Work order:
Starting from the first line below, copy the whole listing exactly.

Listed entries:
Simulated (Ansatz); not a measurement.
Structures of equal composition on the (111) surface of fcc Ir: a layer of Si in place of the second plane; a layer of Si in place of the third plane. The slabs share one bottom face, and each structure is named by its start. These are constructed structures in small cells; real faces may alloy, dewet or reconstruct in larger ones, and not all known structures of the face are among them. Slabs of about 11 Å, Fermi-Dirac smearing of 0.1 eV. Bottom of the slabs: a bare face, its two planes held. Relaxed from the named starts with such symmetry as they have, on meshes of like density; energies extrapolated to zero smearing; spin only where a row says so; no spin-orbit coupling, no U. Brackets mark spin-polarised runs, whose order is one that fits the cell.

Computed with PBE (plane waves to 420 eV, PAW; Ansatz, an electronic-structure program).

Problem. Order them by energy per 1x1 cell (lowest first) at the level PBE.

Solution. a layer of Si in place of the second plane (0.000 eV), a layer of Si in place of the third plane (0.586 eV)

Written solution:
Simulated (Ansatz); not a measurement.
Structures of equal composition on the (111) surface of fcc Ir: a layer of Si in place of the second plane; a layer of Si in place of the third plane. The slabs share one bottom face, and each structure is named by its start. These are constructed structures in small cells; real faces may alloy, dewet or reconstruct in larger ones, and not all known structures of the face are among them. Slabs of about 11 Å, Fermi-Dirac smearing of 0.1 eV. Bottom of the slabs: a bare face, its two planes held. Relaxed from the named starts with such symmetry as they have, on meshes of like density; energies extrapolated to zero smearing; spin only where a row says so; no spin-orbit coupling, no U. Brackets mark spin-polarised runs, whose order is one that fits the cell.

Computed with PBE (plane waves to 420 eV, PAW; Ansatz, an electronic-structure program).

Problem. Order them by energy per 1x1 cell (lowest first) at the level PBE.

Solution. a layer of Si in place of the second plane (0.000 eV), a layer of Si in place of the third plane (0.586 eV)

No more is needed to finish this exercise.